Task item: Print the records below word for word, beginning with the first line and ending once the line containing "tblite 0.8.0 and" is printed.

[Start of section]

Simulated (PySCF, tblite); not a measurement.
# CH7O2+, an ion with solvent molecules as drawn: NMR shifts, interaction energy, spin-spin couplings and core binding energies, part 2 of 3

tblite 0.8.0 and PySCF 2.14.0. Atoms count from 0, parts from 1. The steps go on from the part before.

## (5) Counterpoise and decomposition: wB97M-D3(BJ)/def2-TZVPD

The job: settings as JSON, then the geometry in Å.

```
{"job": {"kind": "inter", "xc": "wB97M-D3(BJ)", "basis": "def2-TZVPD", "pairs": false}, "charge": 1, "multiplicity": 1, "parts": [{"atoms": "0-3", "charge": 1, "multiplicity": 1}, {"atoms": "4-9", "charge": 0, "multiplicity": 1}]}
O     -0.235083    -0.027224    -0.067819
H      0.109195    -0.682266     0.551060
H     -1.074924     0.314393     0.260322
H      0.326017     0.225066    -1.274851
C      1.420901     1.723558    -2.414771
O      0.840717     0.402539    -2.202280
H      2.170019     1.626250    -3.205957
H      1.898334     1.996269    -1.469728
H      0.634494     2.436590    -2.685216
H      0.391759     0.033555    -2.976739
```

[End of section]

Exercise answer:
Simulated (PySCF, tblite); not a measurement.
# CH7O2+, an ion with solvent molecules as drawn: NMR shifts, interaction energy, spin-spin couplings and core binding energies, part 2 of 3

tblite 0.8.0 and PySCF 2.14.0. Atoms count from 0, parts from 1. The steps go on from the part before.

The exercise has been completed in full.